These records must be written out again exactly.

§ **Material provided**
====
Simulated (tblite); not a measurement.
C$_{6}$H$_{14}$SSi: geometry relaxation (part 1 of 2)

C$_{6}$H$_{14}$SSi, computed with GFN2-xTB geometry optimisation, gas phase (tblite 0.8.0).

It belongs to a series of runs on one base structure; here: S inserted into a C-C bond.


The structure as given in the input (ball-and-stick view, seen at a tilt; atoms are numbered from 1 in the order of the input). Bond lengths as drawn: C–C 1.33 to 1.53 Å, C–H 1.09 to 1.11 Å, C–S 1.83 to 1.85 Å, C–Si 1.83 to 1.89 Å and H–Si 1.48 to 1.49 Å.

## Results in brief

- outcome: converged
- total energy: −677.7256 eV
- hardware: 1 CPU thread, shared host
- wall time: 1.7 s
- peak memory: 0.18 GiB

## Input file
====

§ **Task response**
Simulated (tblite); not a measurement.
C$_{6}$H$_{14}$SSi: geometry relaxation (part 1 of 2)

C$_{6}$H$_{14}$SSi, computed with GFN2-xTB geometry optimisation, gas phase (tblite 0.8.0).

It belongs to a series of runs on one base structure; here: S inserted into a C-C bond.


The structure as given in the input (ball-and-stick view, seen at a tilt; atoms are numbered from 1 in the order of the input). Bond lengths as drawn: C–C 1.33 to 1.53 Å, C–H 1.09 to 1.11 Å, C–S 1.83 to 1.85 Å, C–Si 1.83 to 1.89 Å and H–Si 1.48 to 1.49 Å.

## Results in brief

- outcome: converged
- total energy: −677.7256 eV
- hardware: 1 CPU thread, shared host
- wall time: 1.7 s
- peak memory: 0.18 GiB

## Input file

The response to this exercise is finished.